* Record set *
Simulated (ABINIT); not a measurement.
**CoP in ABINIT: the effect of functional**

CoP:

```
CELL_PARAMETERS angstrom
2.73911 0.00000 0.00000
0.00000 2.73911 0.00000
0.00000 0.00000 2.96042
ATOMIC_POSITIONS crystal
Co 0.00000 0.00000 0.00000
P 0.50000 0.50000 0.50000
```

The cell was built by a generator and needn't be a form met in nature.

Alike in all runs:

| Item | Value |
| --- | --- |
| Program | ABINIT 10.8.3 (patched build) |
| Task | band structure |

* Assignment *
Write each record above out again exactly as it reads.

* Written response *
Simulated (ABINIT); not a measurement.
**CoP in ABINIT: the effect of functional**

CoP:

```
CELL_PARAMETERS angstrom
2.73911 0.00000 0.00000
0.00000 2.73911 0.00000
0.00000 0.00000 2.96042
ATOMIC_POSITIONS crystal
Co 0.00000 0.00000 0.00000
P 0.50000 0.50000 0.50000
```

The cell was built by a generator and needn't be a form met in nature.

Alike in all runs:

| Item | Value |
| --- | --- |
| Program | ABINIT 10.8.3 (patched build) |
| Task | band structure |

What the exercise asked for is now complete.